• [Brief] Repeat, exactly and completely, the entries shown underneath.

+ + + + + + +

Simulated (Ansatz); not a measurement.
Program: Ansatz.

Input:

+ + + + + + +

• [Written answer]
Simulated (Ansatz); not a measurement.
Program: Ansatz.

Input:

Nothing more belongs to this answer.